Record extracts
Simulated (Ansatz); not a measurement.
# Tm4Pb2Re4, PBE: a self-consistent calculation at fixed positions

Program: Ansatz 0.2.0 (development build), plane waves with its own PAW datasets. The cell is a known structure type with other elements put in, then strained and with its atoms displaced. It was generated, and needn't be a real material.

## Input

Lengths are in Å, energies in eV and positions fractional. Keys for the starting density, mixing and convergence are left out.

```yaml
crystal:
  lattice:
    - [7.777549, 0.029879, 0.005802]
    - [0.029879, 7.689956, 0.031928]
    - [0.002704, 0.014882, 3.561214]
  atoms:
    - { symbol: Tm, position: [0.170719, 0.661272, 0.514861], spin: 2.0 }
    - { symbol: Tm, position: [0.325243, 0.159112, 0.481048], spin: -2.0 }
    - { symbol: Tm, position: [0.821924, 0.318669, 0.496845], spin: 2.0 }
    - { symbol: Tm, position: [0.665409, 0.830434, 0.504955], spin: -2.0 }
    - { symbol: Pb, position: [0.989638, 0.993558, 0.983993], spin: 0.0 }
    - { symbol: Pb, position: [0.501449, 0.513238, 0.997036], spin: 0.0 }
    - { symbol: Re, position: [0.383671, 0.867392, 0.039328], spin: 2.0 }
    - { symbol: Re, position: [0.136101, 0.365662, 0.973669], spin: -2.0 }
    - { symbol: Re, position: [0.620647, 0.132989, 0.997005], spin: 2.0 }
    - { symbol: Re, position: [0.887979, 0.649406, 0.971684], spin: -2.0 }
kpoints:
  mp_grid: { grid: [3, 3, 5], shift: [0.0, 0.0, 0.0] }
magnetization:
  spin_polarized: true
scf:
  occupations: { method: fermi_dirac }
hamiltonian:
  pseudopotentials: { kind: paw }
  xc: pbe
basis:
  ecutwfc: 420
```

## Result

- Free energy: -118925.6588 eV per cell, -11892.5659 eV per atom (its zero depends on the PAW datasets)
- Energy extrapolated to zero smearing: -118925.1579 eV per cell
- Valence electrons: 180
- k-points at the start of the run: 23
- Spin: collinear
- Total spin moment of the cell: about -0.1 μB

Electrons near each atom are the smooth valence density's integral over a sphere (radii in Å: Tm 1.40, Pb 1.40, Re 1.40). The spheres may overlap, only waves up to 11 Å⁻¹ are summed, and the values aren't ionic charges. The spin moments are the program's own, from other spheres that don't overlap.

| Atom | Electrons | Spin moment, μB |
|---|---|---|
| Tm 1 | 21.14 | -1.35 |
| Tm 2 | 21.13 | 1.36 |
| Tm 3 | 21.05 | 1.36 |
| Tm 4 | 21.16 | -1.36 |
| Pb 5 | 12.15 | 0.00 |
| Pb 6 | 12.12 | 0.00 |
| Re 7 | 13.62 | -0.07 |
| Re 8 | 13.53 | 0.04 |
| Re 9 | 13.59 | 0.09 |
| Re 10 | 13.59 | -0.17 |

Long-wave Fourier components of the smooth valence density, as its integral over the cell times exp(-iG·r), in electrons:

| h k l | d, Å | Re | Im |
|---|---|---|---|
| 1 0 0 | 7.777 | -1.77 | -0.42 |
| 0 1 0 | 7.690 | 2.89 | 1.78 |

Work order
The range runs from the line above containing "Å | Re | Im |" to the line containing "-1.77 | -0.42 |", inclusive. Restate those lines word for word and no others.

Result
| h k l | d, Å | Re | Im |
|---|---|---|---|
| 1 0 0 | 7.777 | -1.77 | -0.42 |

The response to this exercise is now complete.